Assigned task =>
Copy exactly, please, each line of the data below until the line that contains "Caveats: spin-orbit coupling" has been copied, beginning at the top.

Study material =>
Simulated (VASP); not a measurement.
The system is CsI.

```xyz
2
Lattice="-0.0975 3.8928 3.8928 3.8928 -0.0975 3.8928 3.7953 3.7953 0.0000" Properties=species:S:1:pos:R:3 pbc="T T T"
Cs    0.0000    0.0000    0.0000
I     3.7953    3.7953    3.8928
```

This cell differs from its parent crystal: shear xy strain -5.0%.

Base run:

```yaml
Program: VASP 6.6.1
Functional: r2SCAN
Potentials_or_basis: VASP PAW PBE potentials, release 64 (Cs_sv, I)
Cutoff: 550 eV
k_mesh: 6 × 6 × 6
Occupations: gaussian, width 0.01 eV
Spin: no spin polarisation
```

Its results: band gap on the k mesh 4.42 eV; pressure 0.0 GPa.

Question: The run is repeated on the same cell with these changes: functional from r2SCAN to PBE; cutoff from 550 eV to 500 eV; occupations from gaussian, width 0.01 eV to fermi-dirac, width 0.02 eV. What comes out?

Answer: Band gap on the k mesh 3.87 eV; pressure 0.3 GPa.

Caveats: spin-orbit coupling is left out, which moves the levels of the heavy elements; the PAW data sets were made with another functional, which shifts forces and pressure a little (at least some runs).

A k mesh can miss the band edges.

Exercise response =>
Simulated (VASP); not a measurement.
The system is CsI.

```xyz
2
Lattice="-0.0975 3.8928 3.8928 3.8928 -0.0975 3.8928 3.7953 3.7953 0.0000" Properties=species:S:1:pos:R:3 pbc="T T T"
Cs    0.0000    0.0000    0.0000
I     3.7953    3.7953    3.8928
```

This cell differs from its parent crystal: shear xy strain -5.0%.

Base run:

```yaml
Program: VASP 6.6.1
Functional: r2SCAN
Potentials_or_basis: VASP PAW PBE potentials, release 64 (Cs_sv, I)
Cutoff: 550 eV
k_mesh: 6 × 6 × 6
Occupations: gaussian, width 0.01 eV
Spin: no spin polarisation
```

Its results: band gap on the k mesh 4.42 eV; pressure 0.0 GPa.

Question: The run is repeated on the same cell with these changes: functional from r2SCAN to PBE; cutoff from 550 eV to 500 eV; occupations from gaussian, width 0.01 eV to fermi-dirac, width 0.02 eV. What comes out?

Answer: Band gap on the k mesh 3.87 eV; pressure 0.3 GPa.

Caveats: spin-orbit coupling is left out, which moves the levels of the heavy elements; the PAW data sets were made with another functional, which shifts forces and pressure a little (at least some runs).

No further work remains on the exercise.